-- Opening Marker --
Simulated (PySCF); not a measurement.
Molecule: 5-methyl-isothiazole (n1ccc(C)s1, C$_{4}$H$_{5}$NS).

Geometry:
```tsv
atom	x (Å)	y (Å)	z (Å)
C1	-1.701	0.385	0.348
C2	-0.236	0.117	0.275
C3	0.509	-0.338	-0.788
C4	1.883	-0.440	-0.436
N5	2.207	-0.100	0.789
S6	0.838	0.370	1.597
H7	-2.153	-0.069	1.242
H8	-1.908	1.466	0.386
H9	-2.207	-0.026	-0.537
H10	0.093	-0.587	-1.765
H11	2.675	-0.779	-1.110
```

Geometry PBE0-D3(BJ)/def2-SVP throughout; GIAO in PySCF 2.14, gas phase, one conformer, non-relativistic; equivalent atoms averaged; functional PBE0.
-- Closing Marker --

▶ _Work request_
Would you set down the full listing exactly as it reads?

▶ _Response box_
Simulated (PySCF); not a measurement.
Molecule: 5-methyl-isothiazole (n1ccc(C)s1, C$_{4}$H$_{5}$NS).

Geometry:
```tsv
atom	x (Å)	y (Å)	z (Å)
C1	-1.701	0.385	0.348
C2	-0.236	0.117	0.275
C3	0.509	-0.338	-0.788
C4	1.883	-0.440	-0.436
N5	2.207	-0.100	0.789
S6	0.838	0.370	1.597
H7	-2.153	-0.069	1.242
H8	-1.908	1.466	0.386
H9	-2.207	-0.026	-0.537
H10	0.093	-0.587	-1.765
H11	2.675	-0.779	-1.110
```

Geometry PBE0-D3(BJ)/def2-SVP throughout; GIAO in PySCF 2.14, gas phase, one conformer, non-relativistic; equivalent atoms averaged; functional PBE0.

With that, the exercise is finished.